_Assigned task_. All of the data beneath this instruction is to be transcribed word for word.

_Data section_.
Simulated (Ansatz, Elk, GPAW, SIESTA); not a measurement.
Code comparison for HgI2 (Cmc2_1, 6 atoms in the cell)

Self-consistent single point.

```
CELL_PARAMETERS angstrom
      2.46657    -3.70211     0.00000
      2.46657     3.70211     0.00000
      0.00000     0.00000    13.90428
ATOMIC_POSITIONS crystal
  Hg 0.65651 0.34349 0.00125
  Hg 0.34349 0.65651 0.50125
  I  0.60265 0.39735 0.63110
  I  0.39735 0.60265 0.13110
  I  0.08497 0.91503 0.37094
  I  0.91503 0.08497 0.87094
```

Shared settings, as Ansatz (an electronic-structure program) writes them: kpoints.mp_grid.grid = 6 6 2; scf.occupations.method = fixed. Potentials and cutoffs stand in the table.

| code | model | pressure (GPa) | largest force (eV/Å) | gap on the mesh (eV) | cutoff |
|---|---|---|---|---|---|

_Response area_.
Simulated (Ansatz, Elk, GPAW, SIESTA); not a measurement.
Code comparison for HgI2 (Cmc2_1, 6 atoms in the cell)

Self-consistent single point.

```
CELL_PARAMETERS angstrom
      2.46657    -3.70211     0.00000
      2.46657     3.70211     0.00000
      0.00000     0.00000    13.90428
ATOMIC_POSITIONS crystal
  Hg 0.65651 0.34349 0.00125
  Hg 0.34349 0.65651 0.50125
  I  0.60265 0.39735 0.63110
  I  0.39735 0.60265 0.13110
  I  0.08497 0.91503 0.37094
  I  0.91503 0.08497 0.87094
```

Shared settings, as Ansatz (an electronic-structure program) writes them: kpoints.mp_grid.grid = 6 6 2; scf.occupations.method = fixed. Potentials and cutoffs stand in the table.

| code | model | pressure (GPa) | largest force (eV/Å) | gap on the mesh (eV) | cutoff |
|---|---|---|---|---|---|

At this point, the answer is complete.